* _Data for analysis_:
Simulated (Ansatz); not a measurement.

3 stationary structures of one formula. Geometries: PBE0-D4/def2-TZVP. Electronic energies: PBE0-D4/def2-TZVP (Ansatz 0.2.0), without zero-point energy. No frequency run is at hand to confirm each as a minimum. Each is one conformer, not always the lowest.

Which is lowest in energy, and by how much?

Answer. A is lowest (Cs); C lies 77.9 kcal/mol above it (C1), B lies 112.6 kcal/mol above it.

* _Assignment_:
In this exercise, copy only the lines from the opening line of the material through the line where "Which is lowest in energy, and by how much?" appears.

* _Exercise result_:
Simulated (Ansatz); not a measurement.

3 stationary structures of one formula. Geometries: PBE0-D4/def2-TZVP. Electronic energies: PBE0-D4/def2-TZVP (Ansatz 0.2.0), without zero-point energy. No frequency run is at hand to confirm each as a minimum. Each is one conformer, not always the lowest.

Which is lowest in energy, and by how much?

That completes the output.